*Brief:* Your task is to restate the data word for word.

*Information provided:*
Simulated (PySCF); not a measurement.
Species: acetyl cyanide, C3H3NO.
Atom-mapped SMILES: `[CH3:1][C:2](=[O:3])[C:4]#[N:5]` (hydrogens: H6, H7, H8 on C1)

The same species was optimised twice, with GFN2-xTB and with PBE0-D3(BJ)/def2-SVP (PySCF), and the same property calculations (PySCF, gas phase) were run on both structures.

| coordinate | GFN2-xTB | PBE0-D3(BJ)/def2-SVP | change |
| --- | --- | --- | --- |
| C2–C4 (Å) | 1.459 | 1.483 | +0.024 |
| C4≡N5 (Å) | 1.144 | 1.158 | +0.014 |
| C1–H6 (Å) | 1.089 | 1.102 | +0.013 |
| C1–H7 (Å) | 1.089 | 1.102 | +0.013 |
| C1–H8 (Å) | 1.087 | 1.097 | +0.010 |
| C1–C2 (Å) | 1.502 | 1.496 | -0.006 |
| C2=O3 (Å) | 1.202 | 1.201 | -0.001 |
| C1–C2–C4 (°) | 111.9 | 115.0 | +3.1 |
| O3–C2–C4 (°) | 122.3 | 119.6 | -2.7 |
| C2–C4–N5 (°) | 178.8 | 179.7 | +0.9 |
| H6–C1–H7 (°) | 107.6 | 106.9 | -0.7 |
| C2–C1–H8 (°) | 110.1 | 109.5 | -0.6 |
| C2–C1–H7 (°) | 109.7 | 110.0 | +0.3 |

*Result:*
Simulated (PySCF); not a measurement.
Species: acetyl cyanide, C3H3NO.
Atom-mapped SMILES: `[CH3:1][C:2](=[O:3])[C:4]#[N:5]` (hydrogens: H6, H7, H8 on C1)

The same species was optimised twice, with GFN2-xTB and with PBE0-D3(BJ)/def2-SVP (PySCF), and the same property calculations (PySCF, gas phase) were run on both structures.

| coordinate | GFN2-xTB | PBE0-D3(BJ)/def2-SVP | change |
| --- | --- | --- | --- |
| C2–C4 (Å) | 1.459 | 1.483 | +0.024 |
| C4≡N5 (Å) | 1.144 | 1.158 | +0.014 |
| C1–H6 (Å) | 1.089 | 1.102 | +0.013 |
| C1–H7 (Å) | 1.089 | 1.102 | +0.013 |
| C1–H8 (Å) | 1.087 | 1.097 | +0.010 |
| C1–C2 (Å) | 1.502 | 1.496 | -0.006 |
| C2=O3 (Å) | 1.202 | 1.201 | -0.001 |
| C1–C2–C4 (°) | 111.9 | 115.0 | +3.1 |
| O3–C2–C4 (°) | 122.3 | 119.6 | -2.7 |
| C2–C4–N5 (°) | 178.8 | 179.7 | +0.9 |
| H6–C1–H7 (°) | 107.6 | 106.9 | -0.7 |
| C2–C1–H8 (°) | 110.1 | 109.5 | -0.6 |
| C2–C1–H7 (°) | 109.7 | 110.0 | +0.3 |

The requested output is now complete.